● **EXERCISE**
Below are the records; restate all of them word for word.

● **DATA UNDER STUDY**
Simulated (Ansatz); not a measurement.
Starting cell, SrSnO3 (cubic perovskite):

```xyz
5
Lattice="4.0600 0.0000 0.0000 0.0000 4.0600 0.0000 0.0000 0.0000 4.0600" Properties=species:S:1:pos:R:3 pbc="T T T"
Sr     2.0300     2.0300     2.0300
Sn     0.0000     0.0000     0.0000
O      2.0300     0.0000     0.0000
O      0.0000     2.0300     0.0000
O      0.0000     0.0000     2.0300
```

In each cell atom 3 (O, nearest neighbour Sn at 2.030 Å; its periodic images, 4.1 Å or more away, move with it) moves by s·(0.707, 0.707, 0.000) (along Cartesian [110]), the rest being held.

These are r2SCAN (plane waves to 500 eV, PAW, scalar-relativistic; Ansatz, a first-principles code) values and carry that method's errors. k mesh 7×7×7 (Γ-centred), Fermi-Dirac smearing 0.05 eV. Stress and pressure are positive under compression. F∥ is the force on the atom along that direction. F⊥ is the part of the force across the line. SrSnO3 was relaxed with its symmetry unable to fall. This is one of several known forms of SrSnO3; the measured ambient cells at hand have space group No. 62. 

● **WORKED SOLUTION**
Simulated (Ansatz); not a measurement.
Starting cell, SrSnO3 (cubic perovskite):

```xyz
5
Lattice="4.0600 0.0000 0.0000 0.0000 4.0600 0.0000 0.0000 0.0000 4.0600" Properties=species:S:1:pos:R:3 pbc="T T T"
Sr     2.0300     2.0300     2.0300
Sn     0.0000     0.0000     0.0000
O      2.0300     0.0000     0.0000
O      0.0000     2.0300     0.0000
O      0.0000     0.0000     2.0300
```

In each cell atom 3 (O, nearest neighbour Sn at 2.030 Å; its periodic images, 4.1 Å or more away, move with it) moves by s·(0.707, 0.707, 0.000) (along Cartesian [110]), the rest being held.

These are r2SCAN (plane waves to 500 eV, PAW, scalar-relativistic; Ansatz, a first-principles code) values and carry that method's errors. k mesh 7×7×7 (Γ-centred), Fermi-Dirac smearing 0.05 eV. Stress and pressure are positive under compression. F∥ is the force on the atom along that direction. F⊥ is the part of the force across the line. SrSnO3 was relaxed with its symmetry unable to fall. This is one of several known forms of SrSnO3; the measured ambient cells at hand have space group No. 62. 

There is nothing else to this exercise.